Restate word for word every line from the top of the data below down through the line that holds "## 1. Set-up".

==========

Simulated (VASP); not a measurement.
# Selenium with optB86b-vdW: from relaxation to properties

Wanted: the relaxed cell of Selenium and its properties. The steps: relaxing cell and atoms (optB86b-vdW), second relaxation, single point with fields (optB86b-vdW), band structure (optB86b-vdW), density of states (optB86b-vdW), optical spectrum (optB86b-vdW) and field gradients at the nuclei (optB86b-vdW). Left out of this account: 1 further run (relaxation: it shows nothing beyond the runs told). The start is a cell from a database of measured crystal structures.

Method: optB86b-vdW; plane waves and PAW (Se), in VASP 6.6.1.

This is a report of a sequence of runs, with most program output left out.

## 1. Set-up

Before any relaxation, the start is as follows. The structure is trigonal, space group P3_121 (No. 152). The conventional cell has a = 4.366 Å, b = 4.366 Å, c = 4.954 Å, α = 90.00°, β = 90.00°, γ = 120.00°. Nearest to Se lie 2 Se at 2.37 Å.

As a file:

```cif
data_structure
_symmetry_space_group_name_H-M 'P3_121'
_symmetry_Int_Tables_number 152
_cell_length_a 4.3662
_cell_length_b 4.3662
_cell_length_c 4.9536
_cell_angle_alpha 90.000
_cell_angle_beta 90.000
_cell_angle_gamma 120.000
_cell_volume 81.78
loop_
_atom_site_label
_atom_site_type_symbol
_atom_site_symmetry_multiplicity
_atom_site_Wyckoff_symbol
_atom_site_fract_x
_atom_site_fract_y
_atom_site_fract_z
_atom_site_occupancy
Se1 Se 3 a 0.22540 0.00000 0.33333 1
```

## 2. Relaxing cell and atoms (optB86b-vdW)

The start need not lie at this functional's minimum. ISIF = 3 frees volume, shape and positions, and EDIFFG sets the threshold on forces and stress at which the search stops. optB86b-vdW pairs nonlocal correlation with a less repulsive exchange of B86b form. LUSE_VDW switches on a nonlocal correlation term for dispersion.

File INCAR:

==========

[Written answer]
Simulated (VASP); not a measurement.
# Selenium with optB86b-vdW: from relaxation to properties

Wanted: the relaxed cell of Selenium and its properties. The steps: relaxing cell and atoms (optB86b-vdW), second relaxation, single point with fields (optB86b-vdW), band structure (optB86b-vdW), density of states (optB86b-vdW), optical spectrum (optB86b-vdW) and field gradients at the nuclei (optB86b-vdW). Left out of this account: 1 further run (relaxation: it shows nothing beyond the runs told). The start is a cell from a database of measured crystal structures.

Method: optB86b-vdW; plane waves and PAW (Se), in VASP 6.6.1.

This is a report of a sequence of runs, with most program output left out.

## 1. Set-up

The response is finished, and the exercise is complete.